Restate the records word for word, omitting nothing.

· · · ·

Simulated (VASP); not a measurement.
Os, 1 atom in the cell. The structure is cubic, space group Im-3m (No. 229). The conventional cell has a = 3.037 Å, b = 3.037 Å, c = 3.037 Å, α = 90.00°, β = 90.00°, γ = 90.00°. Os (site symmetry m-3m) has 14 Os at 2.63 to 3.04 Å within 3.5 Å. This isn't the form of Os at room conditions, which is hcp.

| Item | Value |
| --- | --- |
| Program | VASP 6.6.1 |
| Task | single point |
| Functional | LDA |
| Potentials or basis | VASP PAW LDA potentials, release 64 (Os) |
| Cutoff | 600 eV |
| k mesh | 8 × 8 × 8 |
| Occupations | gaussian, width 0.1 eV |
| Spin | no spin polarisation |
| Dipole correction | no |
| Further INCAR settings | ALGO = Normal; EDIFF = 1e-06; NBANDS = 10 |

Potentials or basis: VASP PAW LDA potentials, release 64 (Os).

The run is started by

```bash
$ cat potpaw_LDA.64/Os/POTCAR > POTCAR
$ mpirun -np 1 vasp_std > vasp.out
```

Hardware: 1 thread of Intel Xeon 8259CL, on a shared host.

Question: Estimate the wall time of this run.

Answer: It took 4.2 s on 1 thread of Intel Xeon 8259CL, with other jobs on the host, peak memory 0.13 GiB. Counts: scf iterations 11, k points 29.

· · · ·

▸ **Problem solution**
Simulated (VASP); not a measurement.
Os, 1 atom in the cell. The structure is cubic, space group Im-3m (No. 229). The conventional cell has a = 3.037 Å, b = 3.037 Å, c = 3.037 Å, α = 90.00°, β = 90.00°, γ = 90.00°. Os (site symmetry m-3m) has 14 Os at 2.63 to 3.04 Å within 3.5 Å. This isn't the form of Os at room conditions, which is hcp.

| Item | Value |
| --- | --- |
| Program | VASP 6.6.1 |
| Task | single point |
| Functional | LDA |
| Potentials or basis | VASP PAW LDA potentials, release 64 (Os) |
| Cutoff | 600 eV |
| k mesh | 8 × 8 × 8 |
| Occupations | gaussian, width 0.1 eV |
| Spin | no spin polarisation |
| Dipole correction | no |
| Further INCAR settings | ALGO = Normal; EDIFF = 1e-06; NBANDS = 10 |

Potentials or basis: VASP PAW LDA potentials, release 64 (Os).

The run is started by

```bash
$ cat potpaw_LDA.64/Os/POTCAR > POTCAR
$ mpirun -np 1 vasp_std > vasp.out
```

Hardware: 1 thread of Intel Xeon 8259CL, on a shared host.

Question: Estimate the wall time of this run.

Answer: It took 4.2 s on 1 thread of Intel Xeon 8259CL, with other jobs on the host, peak memory 0.13 GiB. Counts: scf iterations 11, k points 29.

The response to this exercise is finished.